ASSIGNMENT: Repeat the records below exactly as they appear.

AVAILABLE DATA:
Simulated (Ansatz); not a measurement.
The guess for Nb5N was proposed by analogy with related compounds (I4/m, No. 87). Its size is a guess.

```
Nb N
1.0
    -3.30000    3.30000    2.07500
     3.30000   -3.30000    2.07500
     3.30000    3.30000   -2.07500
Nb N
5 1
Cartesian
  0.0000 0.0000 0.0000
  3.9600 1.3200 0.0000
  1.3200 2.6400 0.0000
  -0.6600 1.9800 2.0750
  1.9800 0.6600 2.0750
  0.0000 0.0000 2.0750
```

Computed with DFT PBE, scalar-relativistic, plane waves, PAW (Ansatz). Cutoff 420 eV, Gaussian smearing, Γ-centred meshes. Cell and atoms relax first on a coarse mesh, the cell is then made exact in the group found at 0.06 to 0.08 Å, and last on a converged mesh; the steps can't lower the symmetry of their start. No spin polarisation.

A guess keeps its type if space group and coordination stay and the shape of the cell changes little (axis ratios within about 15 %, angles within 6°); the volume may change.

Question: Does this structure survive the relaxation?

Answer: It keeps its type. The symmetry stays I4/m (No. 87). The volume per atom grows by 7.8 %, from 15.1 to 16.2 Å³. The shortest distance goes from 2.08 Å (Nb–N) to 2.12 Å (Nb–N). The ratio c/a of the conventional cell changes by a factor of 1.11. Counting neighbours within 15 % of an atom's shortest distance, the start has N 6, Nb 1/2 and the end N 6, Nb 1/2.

RESPONSE AREA:
Simulated (Ansatz); not a measurement.
The guess for Nb5N was proposed by analogy with related compounds (I4/m, No. 87). Its size is a guess.

```
Nb N
1.0
    -3.30000    3.30000    2.07500
     3.30000   -3.30000    2.07500
     3.30000    3.30000   -2.07500
Nb N
5 1
Cartesian
  0.0000 0.0000 0.0000
  3.9600 1.3200 0.0000
  1.3200 2.6400 0.0000
  -0.6600 1.9800 2.0750
  1.9800 0.6600 2.0750
  0.0000 0.0000 2.0750
```

Computed with DFT PBE, scalar-relativistic, plane waves, PAW (Ansatz). Cutoff 420 eV, Gaussian smearing, Γ-centred meshes. Cell and atoms relax first on a coarse mesh, the cell is then made exact in the group found at 0.06 to 0.08 Å, and last on a converged mesh; the steps can't lower the symmetry of their start. No spin polarisation.

A guess keeps its type if space group and coordination stay and the shape of the cell changes little (axis ratios within about 15 %, angles within 6°); the volume may change.

Question: Does this structure survive the relaxation?

Answer: It keeps its type. The symmetry stays I4/m (No. 87). The volume per atom grows by 7.8 %, from 15.1 to 16.2 Å³. The shortest distance goes from 2.08 Å (Nb–N) to 2.12 Å (Nb–N). The ratio c/a of the conventional cell changes by a factor of 1.11. Counting neighbours within 15 % of an atom's shortest distance, the start has N 6, Nb 1/2 and the end N 6, Nb 1/2.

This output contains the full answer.